Activity: Below are some records; reproduce every one of them exactly.

:: Data records
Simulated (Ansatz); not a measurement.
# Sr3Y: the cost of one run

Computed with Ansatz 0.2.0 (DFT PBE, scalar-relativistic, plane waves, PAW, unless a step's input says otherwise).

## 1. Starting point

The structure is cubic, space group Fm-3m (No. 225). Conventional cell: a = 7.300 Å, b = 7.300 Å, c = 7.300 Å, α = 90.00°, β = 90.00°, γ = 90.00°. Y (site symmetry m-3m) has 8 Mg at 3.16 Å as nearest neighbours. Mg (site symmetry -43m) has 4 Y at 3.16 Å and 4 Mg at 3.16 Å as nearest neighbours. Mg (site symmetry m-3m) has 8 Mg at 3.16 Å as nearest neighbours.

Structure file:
::::

Solution:
Simulated (Ansatz); not a measurement.
# Sr3Y: the cost of one run

Computed with Ansatz 0.2.0 (DFT PBE, scalar-relativistic, plane waves, PAW, unless a step's input says otherwise).

## 1. Starting point

The structure is cubic, space group Fm-3m (No. 225). Conventional cell: a = 7.300 Å, b = 7.300 Å, c = 7.300 Å, α = 90.00°, β = 90.00°, γ = 90.00°. Y (site symmetry m-3m) has 8 Mg at 3.16 Å as nearest neighbours. Mg (site symmetry -43m) has 4 Y at 3.16 Å and 4 Mg at 3.16 Å as nearest neighbours. Mg (site symmetry m-3m) has 8 Mg at 3.16 Å as nearest neighbours.

Structure file:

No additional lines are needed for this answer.